◆ **Given data**:
□ □ □

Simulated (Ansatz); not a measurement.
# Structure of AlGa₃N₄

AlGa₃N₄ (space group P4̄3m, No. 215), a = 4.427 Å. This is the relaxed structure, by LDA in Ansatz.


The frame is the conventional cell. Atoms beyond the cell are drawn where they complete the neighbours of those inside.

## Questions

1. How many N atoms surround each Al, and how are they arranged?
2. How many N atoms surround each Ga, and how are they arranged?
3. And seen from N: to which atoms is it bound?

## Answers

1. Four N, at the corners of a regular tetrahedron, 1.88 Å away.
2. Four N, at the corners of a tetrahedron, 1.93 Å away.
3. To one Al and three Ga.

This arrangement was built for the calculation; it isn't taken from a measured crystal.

□ □ □

◆ **Exercise**:
Only the lines above from the one with "AlGa₃N₄ (space group" through the one with "3. To one Al and three Ga." should be duplicated, character for character.

◆ **Problem solution**:
AlGa₃N₄ (space group P4̄3m, No. 215), a = 4.427 Å. This is the relaxed structure, by LDA in Ansatz.


The frame is the conventional cell. Atoms beyond the cell are drawn where they complete the neighbours of those inside.

## Questions

1. How many N atoms surround each Al, and how are they arranged?
2. How many N atoms surround each Ga, and how are they arranged?
3. And seen from N: to which atoms is it bound?

## Answers

1. Four N, at the corners of a regular tetrahedron, 1.88 Å away.
2. Four N, at the corners of a tetrahedron, 1.93 Å away.
3. To one Al and three Ga.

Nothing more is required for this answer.